§ Data section:
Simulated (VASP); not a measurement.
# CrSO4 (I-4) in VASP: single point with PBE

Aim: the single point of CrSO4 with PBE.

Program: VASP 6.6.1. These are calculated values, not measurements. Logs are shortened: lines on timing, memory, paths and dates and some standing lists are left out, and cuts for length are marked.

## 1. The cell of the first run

§ Task item:
The answer must be an exact copy of every record above.

§ Worked solution:
Simulated (VASP); not a measurement.
# CrSO4 (I-4) in VASP: single point with PBE

Aim: the single point of CrSO4 with PBE.

Program: VASP 6.6.1. These are calculated values, not measurements. Logs are shortened: lines on timing, memory, paths and dates and some standing lists are left out, and cuts for length are marked.

## 1. The cell of the first run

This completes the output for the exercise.